> _ACTION ITEM_:
The entries must be restated exactly as written.

-- Opening Marker --

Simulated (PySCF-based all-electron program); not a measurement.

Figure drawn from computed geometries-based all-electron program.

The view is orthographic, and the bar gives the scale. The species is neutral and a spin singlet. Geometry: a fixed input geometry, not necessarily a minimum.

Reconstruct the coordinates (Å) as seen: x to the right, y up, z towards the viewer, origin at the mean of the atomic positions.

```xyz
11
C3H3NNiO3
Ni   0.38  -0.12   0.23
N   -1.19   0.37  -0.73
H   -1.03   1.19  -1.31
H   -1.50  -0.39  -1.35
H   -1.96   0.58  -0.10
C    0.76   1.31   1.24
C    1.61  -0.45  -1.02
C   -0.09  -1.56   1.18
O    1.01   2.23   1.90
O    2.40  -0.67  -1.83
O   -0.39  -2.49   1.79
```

-- Closing Marker --

> _TASK SOLUTION_:
Simulated (PySCF-based all-electron program); not a measurement.

Figure drawn from computed geometries-based all-electron program.

The view is orthographic, and the bar gives the scale. The species is neutral and a spin singlet. Geometry: a fixed input geometry, not necessarily a minimum.

Reconstruct the coordinates (Å) as seen: x to the right, y up, z towards the viewer, origin at the mean of the atomic positions.

```xyz
11
C3H3NNiO3
Ni   0.38  -0.12   0.23
N   -1.19   0.37  -0.73
H   -1.03   1.19  -1.31
H   -1.50  -0.39  -1.35
H   -1.96   0.58  -0.10
C    0.76   1.31   1.24
C    1.61  -0.45  -1.02
C   -0.09  -1.56   1.18
O    1.01   2.23   1.90
O    2.40  -0.67  -1.83
O   -0.39  -2.49   1.79
```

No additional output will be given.